● AVAILABLE DATA:

───

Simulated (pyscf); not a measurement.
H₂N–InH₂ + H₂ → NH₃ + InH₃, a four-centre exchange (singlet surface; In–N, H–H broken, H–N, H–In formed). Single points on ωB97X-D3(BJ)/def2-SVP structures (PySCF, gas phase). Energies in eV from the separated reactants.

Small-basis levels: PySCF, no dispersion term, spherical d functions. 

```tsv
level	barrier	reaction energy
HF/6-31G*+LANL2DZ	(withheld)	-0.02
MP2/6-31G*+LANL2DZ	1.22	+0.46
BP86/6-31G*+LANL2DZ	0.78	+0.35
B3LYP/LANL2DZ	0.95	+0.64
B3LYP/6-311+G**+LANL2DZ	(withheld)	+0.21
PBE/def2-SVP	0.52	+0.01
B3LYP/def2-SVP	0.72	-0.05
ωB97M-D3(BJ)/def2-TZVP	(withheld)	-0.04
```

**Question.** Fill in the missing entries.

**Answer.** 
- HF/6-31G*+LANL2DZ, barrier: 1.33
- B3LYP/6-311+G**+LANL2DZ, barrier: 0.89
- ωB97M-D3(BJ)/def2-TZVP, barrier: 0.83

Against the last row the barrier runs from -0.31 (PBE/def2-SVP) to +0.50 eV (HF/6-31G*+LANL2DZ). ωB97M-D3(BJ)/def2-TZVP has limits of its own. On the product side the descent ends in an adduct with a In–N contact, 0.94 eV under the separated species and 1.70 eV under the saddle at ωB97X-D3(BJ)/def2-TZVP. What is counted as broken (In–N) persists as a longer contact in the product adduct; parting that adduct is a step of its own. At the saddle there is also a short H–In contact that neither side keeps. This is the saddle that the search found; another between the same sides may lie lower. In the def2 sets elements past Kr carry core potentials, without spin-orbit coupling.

───

Of all the entries above, output exactly the lines between the one holding "- HF/6-31G*+LANL2DZ, barrier: 1.33" and the one holding "- ωB97M-D3(BJ)/def2-TZVP, barrier: 0.83", inclusive.

● RESULT:
- HF/6-31G*+LANL2DZ, barrier: 1.33
- B3LYP/6-311+G**+LANL2DZ, barrier: 0.89
- ωB97M-D3(BJ)/def2-TZVP, barrier: 0.83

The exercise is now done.